**Work task:**
Up to and including the line containing "It starts from a relaxed structure.", please reproduce the lines of the listing below, starting from the top.

**Listed entries:**
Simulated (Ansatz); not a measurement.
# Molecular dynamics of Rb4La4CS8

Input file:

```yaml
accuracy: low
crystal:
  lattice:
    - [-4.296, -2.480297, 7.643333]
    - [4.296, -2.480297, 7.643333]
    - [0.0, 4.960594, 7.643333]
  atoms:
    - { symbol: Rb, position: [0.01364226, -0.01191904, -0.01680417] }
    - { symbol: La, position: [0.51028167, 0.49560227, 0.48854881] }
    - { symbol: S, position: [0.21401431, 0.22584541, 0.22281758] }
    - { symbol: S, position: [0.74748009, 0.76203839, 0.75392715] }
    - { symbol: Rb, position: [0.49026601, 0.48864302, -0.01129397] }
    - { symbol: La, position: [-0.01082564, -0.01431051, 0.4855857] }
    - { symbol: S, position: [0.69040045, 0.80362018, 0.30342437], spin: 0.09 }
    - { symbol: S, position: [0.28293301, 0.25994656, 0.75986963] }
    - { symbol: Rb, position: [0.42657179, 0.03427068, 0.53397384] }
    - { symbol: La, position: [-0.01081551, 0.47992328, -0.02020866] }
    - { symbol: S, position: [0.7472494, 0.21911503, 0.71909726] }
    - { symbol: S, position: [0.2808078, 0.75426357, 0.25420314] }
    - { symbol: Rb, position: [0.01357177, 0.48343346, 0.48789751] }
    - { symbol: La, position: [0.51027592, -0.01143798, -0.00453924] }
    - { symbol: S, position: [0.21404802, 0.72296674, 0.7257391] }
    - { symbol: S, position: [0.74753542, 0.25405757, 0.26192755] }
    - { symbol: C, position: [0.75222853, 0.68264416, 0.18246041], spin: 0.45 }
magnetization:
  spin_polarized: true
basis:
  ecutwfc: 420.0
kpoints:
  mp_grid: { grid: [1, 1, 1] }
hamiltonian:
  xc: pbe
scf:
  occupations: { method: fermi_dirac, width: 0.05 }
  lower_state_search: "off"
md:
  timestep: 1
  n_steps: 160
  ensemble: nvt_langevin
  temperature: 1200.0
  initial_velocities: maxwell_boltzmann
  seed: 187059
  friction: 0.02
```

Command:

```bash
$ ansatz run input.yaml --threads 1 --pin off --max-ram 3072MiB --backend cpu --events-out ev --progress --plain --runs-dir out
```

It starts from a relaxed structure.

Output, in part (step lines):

**Response box:**
Simulated (Ansatz); not a measurement.
# Molecular dynamics of Rb4La4CS8

Input file:

```yaml
accuracy: low
crystal:
  lattice:
    - [-4.296, -2.480297, 7.643333]
    - [4.296, -2.480297, 7.643333]
    - [0.0, 4.960594, 7.643333]
  atoms:
    - { symbol: Rb, position: [0.01364226, -0.01191904, -0.01680417] }
    - { symbol: La, position: [0.51028167, 0.49560227, 0.48854881] }
    - { symbol: S, position: [0.21401431, 0.22584541, 0.22281758] }
    - { symbol: S, position: [0.74748009, 0.76203839, 0.75392715] }
    - { symbol: Rb, position: [0.49026601, 0.48864302, -0.01129397] }
    - { symbol: La, position: [-0.01082564, -0.01431051, 0.4855857] }
    - { symbol: S, position: [0.69040045, 0.80362018, 0.30342437], spin: 0.09 }
    - { symbol: S, position: [0.28293301, 0.25994656, 0.75986963] }
    - { symbol: Rb, position: [0.42657179, 0.03427068, 0.53397384] }
    - { symbol: La, position: [-0.01081551, 0.47992328, -0.02020866] }
    - { symbol: S, position: [0.7472494, 0.21911503, 0.71909726] }
    - { symbol: S, position: [0.2808078, 0.75426357, 0.25420314] }
    - { symbol: Rb, position: [0.01357177, 0.48343346, 0.48789751] }
    - { symbol: La, position: [0.51027592, -0.01143798, -0.00453924] }
    - { symbol: S, position: [0.21404802, 0.72296674, 0.7257391] }
    - { symbol: S, position: [0.74753542, 0.25405757, 0.26192755] }
    - { symbol: C, position: [0.75222853, 0.68264416, 0.18246041], spin: 0.45 }
magnetization:
  spin_polarized: true
basis:
  ecutwfc: 420.0
kpoints:
  mp_grid: { grid: [1, 1, 1] }
hamiltonian:
  xc: pbe
scf:
  occupations: { method: fermi_dirac, width: 0.05 }
  lower_state_search: "off"
md:
  timestep: 1
  n_steps: 160
  ensemble: nvt_langevin
  temperature: 1200.0
  initial_velocities: maxwell_boltzmann
  seed: 187059
  friction: 0.02
```

Command:

```bash
$ ansatz run input.yaml --threads 1 --pin off --max-ram 3072MiB --backend cpu --events-out ev --progress --plain --runs-dir out
```

It starts from a relaxed structure.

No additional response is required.